*Requirement*. Each line starting at the one that contains "### 2. Coarse relaxation" and ending at the one that contains "Numbers of over" must be returned exactly, and the rest of the listing is left out.

*Recorded information*.
──────────

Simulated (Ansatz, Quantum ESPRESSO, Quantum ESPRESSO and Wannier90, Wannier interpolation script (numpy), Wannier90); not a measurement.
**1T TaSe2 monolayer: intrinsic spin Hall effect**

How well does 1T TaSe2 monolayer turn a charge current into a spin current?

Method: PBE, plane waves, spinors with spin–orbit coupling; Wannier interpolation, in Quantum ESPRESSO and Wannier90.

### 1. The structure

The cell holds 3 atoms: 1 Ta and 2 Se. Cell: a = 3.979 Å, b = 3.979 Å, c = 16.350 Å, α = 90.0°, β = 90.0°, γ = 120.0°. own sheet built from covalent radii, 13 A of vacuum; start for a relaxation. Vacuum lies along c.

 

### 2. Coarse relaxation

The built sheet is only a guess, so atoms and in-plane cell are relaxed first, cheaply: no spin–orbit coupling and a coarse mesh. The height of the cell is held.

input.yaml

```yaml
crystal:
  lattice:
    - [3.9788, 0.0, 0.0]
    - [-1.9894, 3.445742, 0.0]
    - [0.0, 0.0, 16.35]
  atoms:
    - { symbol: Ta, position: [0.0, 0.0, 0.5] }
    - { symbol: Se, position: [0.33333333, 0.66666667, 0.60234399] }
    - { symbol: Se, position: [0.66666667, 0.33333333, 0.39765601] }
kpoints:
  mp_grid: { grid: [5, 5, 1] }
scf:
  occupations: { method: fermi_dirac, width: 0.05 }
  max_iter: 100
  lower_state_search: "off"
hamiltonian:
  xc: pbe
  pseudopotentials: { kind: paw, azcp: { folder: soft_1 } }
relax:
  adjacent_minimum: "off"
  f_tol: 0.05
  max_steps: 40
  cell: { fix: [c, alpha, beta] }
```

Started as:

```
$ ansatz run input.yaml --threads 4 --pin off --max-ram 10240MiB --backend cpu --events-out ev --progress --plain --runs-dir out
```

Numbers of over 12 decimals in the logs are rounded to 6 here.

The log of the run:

──────────

*Response area*.
### 2. Coarse relaxation

The built sheet is only a guess, so atoms and in-plane cell are relaxed first, cheaply: no spin–orbit coupling and a coarse mesh. The height of the cell is held.

input.yaml

```yaml
crystal:
  lattice:
    - [3.9788, 0.0, 0.0]
    - [-1.9894, 3.445742, 0.0]
    - [0.0, 0.0, 16.35]
  atoms:
    - { symbol: Ta, position: [0.0, 0.0, 0.5] }
    - { symbol: Se, position: [0.33333333, 0.66666667, 0.60234399] }
    - { symbol: Se, position: [0.66666667, 0.33333333, 0.39765601] }
kpoints:
  mp_grid: { grid: [5, 5, 1] }
scf:
  occupations: { method: fermi_dirac, width: 0.05 }
  max_iter: 100
  lower_state_search: "off"
hamiltonian:
  xc: pbe
  pseudopotentials: { kind: paw, azcp: { folder: soft_1 } }
relax:
  adjacent_minimum: "off"
  f_tol: 0.05
  max_steps: 40
  cell: { fix: [c, alpha, beta] }
```

Started as:

```
$ ansatz run input.yaml --threads 4 --pin off --max-ram 10240MiB --backend cpu --events-out ev --progress --plain --runs-dir out
```

Numbers of over 12 decimals in the logs are rounded to 6 here.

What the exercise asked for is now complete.